Data under study:
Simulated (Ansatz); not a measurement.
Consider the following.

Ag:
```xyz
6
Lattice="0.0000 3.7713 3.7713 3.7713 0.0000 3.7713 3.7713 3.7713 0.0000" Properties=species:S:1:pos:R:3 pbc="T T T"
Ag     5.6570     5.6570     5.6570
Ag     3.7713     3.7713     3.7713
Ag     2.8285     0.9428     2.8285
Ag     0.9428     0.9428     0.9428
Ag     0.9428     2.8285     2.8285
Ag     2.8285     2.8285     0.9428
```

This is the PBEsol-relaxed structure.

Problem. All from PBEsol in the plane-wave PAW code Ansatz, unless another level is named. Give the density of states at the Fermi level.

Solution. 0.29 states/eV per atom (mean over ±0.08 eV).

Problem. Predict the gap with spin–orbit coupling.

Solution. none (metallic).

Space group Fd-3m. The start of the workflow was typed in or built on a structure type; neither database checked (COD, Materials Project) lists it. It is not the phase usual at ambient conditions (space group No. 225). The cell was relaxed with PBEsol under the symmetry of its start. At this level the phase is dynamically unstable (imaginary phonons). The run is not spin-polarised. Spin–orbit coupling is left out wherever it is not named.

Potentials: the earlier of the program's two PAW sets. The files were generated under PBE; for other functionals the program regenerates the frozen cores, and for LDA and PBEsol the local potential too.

Activity: Reproduce word for word the material above, starting with the line that has "Problem. Predict the" and stopping after the line that has "Solution. none (metallic).".

Your solution:
Problem. Predict the gap with spin–orbit coupling.

Solution. none (metallic).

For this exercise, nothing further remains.